■ REQUIRED ACTION
Find the line containing "Bi-209 NMR of" in the listing below. Repeat it exactly, along with each following line up to and including the one containing "Level of theory: DFT, r2SCAN, plane".

■ EXTRACTED RECORDS
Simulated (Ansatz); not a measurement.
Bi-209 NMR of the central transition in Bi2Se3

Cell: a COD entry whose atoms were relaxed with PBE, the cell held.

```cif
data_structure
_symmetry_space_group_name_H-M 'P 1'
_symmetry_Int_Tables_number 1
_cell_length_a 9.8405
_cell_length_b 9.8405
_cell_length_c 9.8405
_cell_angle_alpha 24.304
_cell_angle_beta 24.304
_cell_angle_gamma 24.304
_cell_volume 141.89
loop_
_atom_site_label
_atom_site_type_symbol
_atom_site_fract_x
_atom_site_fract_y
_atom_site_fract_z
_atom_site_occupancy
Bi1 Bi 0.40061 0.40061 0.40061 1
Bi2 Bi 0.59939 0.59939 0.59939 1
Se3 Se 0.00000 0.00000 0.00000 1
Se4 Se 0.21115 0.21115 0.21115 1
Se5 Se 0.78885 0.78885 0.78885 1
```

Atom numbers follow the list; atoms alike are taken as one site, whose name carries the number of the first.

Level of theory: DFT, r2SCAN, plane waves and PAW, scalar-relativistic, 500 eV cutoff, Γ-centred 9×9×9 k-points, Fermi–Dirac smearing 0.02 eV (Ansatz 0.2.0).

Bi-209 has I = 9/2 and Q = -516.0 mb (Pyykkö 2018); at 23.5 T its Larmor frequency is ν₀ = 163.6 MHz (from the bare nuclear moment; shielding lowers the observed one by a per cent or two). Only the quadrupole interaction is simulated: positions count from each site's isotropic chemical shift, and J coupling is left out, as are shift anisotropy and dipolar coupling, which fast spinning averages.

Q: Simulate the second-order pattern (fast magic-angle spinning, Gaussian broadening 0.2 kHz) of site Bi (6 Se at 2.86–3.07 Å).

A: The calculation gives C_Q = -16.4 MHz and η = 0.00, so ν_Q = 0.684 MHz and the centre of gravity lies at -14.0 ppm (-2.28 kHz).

■ REPLY
Bi-209 NMR of the central transition in Bi2Se3

Cell: a COD entry whose atoms were relaxed with PBE, the cell held.

```cif
data_structure
_symmetry_space_group_name_H-M 'P 1'
_symmetry_Int_Tables_number 1
_cell_length_a 9.8405
_cell_length_b 9.8405
_cell_length_c 9.8405
_cell_angle_alpha 24.304
_cell_angle_beta 24.304
_cell_angle_gamma 24.304
_cell_volume 141.89
loop_
_atom_site_label
_atom_site_type_symbol
_atom_site_fract_x
_atom_site_fract_y
_atom_site_fract_z
_atom_site_occupancy
Bi1 Bi 0.40061 0.40061 0.40061 1
Bi2 Bi 0.59939 0.59939 0.59939 1
Se3 Se 0.00000 0.00000 0.00000 1
Se4 Se 0.21115 0.21115 0.21115 1
Se5 Se 0.78885 0.78885 0.78885 1
```

Atom numbers follow the list; atoms alike are taken as one site, whose name carries the number of the first.

Level of theory: DFT, r2SCAN, plane waves and PAW, scalar-relativistic, 500 eV cutoff, Γ-centred 9×9×9 k-points, Fermi–Dirac smearing 0.02 eV (Ansatz 0.2.0).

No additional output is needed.